[[ Information given, beginning ]]

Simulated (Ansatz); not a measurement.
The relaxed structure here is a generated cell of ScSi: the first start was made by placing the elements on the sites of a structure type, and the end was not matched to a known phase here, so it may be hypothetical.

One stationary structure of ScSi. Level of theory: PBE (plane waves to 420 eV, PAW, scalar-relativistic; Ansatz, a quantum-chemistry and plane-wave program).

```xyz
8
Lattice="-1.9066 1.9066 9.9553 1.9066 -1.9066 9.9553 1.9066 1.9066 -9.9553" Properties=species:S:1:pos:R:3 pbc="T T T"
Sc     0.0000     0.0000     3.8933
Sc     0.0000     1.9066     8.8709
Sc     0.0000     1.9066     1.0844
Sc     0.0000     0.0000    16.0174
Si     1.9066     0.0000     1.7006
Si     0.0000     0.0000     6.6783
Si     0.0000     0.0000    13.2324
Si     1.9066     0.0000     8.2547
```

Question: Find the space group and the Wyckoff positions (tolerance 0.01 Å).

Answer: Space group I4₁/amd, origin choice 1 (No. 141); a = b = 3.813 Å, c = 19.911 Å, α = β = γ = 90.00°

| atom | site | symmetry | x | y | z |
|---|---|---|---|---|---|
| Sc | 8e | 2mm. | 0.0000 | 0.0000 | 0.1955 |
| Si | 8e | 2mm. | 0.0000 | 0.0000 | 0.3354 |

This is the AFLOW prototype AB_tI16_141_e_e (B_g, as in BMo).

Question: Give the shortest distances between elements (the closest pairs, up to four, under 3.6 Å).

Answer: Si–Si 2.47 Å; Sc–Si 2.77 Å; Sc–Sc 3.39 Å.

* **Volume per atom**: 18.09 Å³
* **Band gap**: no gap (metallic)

[[ Information given, end ]]

The reply should hold only the lines from the first line of the listing above through the line with "atom**: 18.09 Å³", each copied exactly.

Expected answer =>
Simulated (Ansatz); not a measurement.
The relaxed structure here is a generated cell of ScSi: the first start was made by placing the elements on the sites of a structure type, and the end was not matched to a known phase here, so it may be hypothetical.

One stationary structure of ScSi. Level of theory: PBE (plane waves to 420 eV, PAW, scalar-relativistic; Ansatz, a quantum-chemistry and plane-wave program).

```xyz
8
Lattice="-1.9066 1.9066 9.9553 1.9066 -1.9066 9.9553 1.9066 1.9066 -9.9553" Properties=species:S:1:pos:R:3 pbc="T T T"
Sc     0.0000     0.0000     3.8933
Sc     0.0000     1.9066     8.8709
Sc     0.0000     1.9066     1.0844
Sc     0.0000     0.0000    16.0174
Si     1.9066     0.0000     1.7006
Si     0.0000     0.0000     6.6783
Si     0.0000     0.0000    13.2324
Si     1.9066     0.0000     8.2547
```

Question: Find the space group and the Wyckoff positions (tolerance 0.01 Å).

Answer: Space group I4₁/amd, origin choice 1 (No. 141); a = b = 3.813 Å, c = 19.911 Å, α = β = γ = 90.00°

| atom | site | symmetry | x | y | z |
|---|---|---|---|---|---|
| Sc | 8e | 2mm. | 0.0000 | 0.0000 | 0.1955 |
| Si | 8e | 2mm. | 0.0000 | 0.0000 | 0.3354 |

This is the AFLOW prototype AB_tI16_141_e_e (B_g, as in BMo).

Question: Give the shortest distances between elements (the closest pairs, up to four, under 3.6 Å).

Answer: Si–Si 2.47 Å; Sc–Si 2.77 Å; Sc–Sc 3.39 Å.

* **Volume per atom**: 18.09 Å³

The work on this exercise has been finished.